»»

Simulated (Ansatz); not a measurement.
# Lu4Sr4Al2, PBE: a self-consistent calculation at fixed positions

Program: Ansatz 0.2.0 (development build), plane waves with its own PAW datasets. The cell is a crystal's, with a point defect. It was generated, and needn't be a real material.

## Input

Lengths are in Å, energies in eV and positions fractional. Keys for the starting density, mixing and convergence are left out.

««

Your response should be an exact copy of all the records.

Answer area:
Simulated (Ansatz); not a measurement.
# Lu4Sr4Al2, PBE: a self-consistent calculation at fixed positions

Program: Ansatz 0.2.0 (development build), plane waves with its own PAW datasets. The cell is a crystal's, with a point defect. It was generated, and needn't be a real material.

## Input

Lengths are in Å, energies in eV and positions fractional. Keys for the starting density, mixing and convergence are left out.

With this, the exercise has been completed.